Action item: Set down each entry again exactly as written.

Extracted material below:
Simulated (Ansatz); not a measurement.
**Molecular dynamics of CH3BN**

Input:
End of Extracted material.

Response box:
Simulated (Ansatz); not a measurement.
**Molecular dynamics of CH3BN**

Input:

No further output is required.